■ **BRIEF**: A verbatim transcription of every record below is required.

■ **ENTRIES SUPPLIED**:
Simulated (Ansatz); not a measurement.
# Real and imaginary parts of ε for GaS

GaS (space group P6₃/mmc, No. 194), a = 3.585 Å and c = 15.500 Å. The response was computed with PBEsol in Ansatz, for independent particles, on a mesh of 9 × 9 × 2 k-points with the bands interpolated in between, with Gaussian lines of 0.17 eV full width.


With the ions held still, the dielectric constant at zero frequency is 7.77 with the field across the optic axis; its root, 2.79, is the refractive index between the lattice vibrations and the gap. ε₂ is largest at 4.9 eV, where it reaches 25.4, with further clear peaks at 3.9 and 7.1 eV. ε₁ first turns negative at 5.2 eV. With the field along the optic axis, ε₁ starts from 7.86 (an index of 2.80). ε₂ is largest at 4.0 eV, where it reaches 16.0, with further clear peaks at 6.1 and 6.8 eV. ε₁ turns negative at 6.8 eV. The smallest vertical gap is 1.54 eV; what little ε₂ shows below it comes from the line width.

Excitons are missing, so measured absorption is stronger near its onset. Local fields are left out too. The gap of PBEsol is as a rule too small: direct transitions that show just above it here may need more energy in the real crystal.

■ **SOLUTION**:
Simulated (Ansatz); not a measurement.
# Real and imaginary parts of ε for GaS

GaS (space group P6₃/mmc, No. 194), a = 3.585 Å and c = 15.500 Å. The response was computed with PBEsol in Ansatz, for independent particles, on a mesh of 9 × 9 × 2 k-points with the bands interpolated in between, with Gaussian lines of 0.17 eV full width.


With the ions held still, the dielectric constant at zero frequency is 7.77 with the field across the optic axis; its root, 2.79, is the refractive index between the lattice vibrations and the gap. ε₂ is largest at 4.9 eV, where it reaches 25.4, with further clear peaks at 3.9 and 7.1 eV. ε₁ first turns negative at 5.2 eV. With the field along the optic axis, ε₁ starts from 7.86 (an index of 2.80). ε₂ is largest at 4.0 eV, where it reaches 16.0, with further clear peaks at 6.1 and 6.8 eV. ε₁ turns negative at 6.8 eV. The smallest vertical gap is 1.54 eV; what little ε₂ shows below it comes from the line width.

Excitons are missing, so measured absorption is stronger near its onset. Local fields are left out too. The gap of PBEsol is as a rule too small: direct transitions that show just above it here may need more energy in the real crystal.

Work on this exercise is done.